━━━━━━━━━━━━━━━━━━━━━━━━━━━━━━

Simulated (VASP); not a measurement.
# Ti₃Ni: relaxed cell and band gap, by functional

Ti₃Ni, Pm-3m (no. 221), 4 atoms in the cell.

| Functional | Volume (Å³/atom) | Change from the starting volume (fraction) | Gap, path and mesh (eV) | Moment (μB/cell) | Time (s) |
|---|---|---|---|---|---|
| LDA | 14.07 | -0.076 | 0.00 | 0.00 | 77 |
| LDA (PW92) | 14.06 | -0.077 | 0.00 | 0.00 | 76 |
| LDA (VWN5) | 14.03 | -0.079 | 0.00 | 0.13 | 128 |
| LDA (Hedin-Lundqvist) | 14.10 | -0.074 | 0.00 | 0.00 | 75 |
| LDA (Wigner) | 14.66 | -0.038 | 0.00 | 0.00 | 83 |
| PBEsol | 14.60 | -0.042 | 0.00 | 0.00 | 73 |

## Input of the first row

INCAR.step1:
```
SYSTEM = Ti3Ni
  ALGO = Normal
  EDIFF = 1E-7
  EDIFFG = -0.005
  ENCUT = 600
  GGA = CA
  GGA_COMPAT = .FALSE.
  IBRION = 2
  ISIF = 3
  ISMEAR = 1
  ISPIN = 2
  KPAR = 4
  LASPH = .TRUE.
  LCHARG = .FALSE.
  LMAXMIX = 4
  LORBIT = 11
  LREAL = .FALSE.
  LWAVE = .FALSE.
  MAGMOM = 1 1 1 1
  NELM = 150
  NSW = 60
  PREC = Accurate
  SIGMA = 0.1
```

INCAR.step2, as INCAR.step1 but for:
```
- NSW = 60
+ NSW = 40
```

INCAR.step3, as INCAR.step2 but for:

━━━━━━━━━━━━━━━━━━━━━━━━━━━━━━

• ASSIGNMENT: The answer must consist solely of the lines from the first line of the data to the line holding "## Input of the first row", each given again exactly.

• ANSWER BOX:
Simulated (VASP); not a measurement.
# Ti₃Ni: relaxed cell and band gap, by functional

Ti₃Ni, Pm-3m (no. 221), 4 atoms in the cell.

| Functional | Volume (Å³/atom) | Change from the starting volume (fraction) | Gap, path and mesh (eV) | Moment (μB/cell) | Time (s) |
|---|---|---|---|---|---|
| LDA | 14.07 | -0.076 | 0.00 | 0.00 | 77 |
| LDA (PW92) | 14.06 | -0.077 | 0.00 | 0.00 | 76 |
| LDA (VWN5) | 14.03 | -0.079 | 0.00 | 0.13 | 128 |
| LDA (Hedin-Lundqvist) | 14.10 | -0.074 | 0.00 | 0.00 | 75 |
| LDA (Wigner) | 14.66 | -0.038 | 0.00 | 0.00 | 83 |
| PBEsol | 14.60 | -0.042 | 0.00 | 0.00 | 73 |

## Input of the first row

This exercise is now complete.